START DATA EXCERPTS

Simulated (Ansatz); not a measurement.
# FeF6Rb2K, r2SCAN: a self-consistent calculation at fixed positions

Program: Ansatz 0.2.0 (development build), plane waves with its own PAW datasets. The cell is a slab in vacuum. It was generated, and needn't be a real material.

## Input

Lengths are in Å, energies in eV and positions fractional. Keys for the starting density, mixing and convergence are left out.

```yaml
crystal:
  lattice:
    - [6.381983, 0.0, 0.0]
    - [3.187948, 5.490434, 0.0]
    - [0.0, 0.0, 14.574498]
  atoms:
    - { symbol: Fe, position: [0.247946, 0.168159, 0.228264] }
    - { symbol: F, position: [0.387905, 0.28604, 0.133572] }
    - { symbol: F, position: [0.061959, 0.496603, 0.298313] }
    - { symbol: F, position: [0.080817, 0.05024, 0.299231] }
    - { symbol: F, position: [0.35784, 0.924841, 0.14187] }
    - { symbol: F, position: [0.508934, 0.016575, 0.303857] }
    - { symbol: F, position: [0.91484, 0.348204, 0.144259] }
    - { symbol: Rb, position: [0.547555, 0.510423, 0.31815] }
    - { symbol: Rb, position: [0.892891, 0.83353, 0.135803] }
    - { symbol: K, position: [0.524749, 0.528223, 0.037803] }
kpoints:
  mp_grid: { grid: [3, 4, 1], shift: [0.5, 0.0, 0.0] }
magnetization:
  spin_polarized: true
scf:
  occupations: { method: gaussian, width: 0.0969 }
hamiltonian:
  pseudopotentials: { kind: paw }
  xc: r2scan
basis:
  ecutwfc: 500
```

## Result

END DATA EXCERPTS

**ACTIVITY:**
Reproduce the whole of the material exactly as shown.

**TASK RESPONSE:**
Simulated (Ansatz); not a measurement.
# FeF6Rb2K, r2SCAN: a self-consistent calculation at fixed positions

Program: Ansatz 0.2.0 (development build), plane waves with its own PAW datasets. The cell is a slab in vacuum. It was generated, and needn't be a real material.

## Input

Lengths are in Å, energies in eV and positions fractional. Keys for the starting density, mixing and convergence are left out.

```yaml
crystal:
  lattice:
    - [6.381983, 0.0, 0.0]
    - [3.187948, 5.490434, 0.0]
    - [0.0, 0.0, 14.574498]
  atoms:
    - { symbol: Fe, position: [0.247946, 0.168159, 0.228264] }
    - { symbol: F, position: [0.387905, 0.28604, 0.133572] }
    - { symbol: F, position: [0.061959, 0.496603, 0.298313] }
    - { symbol: F, position: [0.080817, 0.05024, 0.299231] }
    - { symbol: F, position: [0.35784, 0.924841, 0.14187] }
    - { symbol: F, position: [0.508934, 0.016575, 0.303857] }
    - { symbol: F, position: [0.91484, 0.348204, 0.144259] }
    - { symbol: Rb, position: [0.547555, 0.510423, 0.31815] }
    - { symbol: Rb, position: [0.892891, 0.83353, 0.135803] }
    - { symbol: K, position: [0.524749, 0.528223, 0.037803] }
kpoints:
  mp_grid: { grid: [3, 4, 1], shift: [0.5, 0.0, 0.0] }
magnetization:
  spin_polarized: true
scf:
  occupations: { method: gaussian, width: 0.0969 }
hamiltonian:
  pseudopotentials: { kind: paw }
  xc: r2scan
basis:
  ecutwfc: 500
```

## Result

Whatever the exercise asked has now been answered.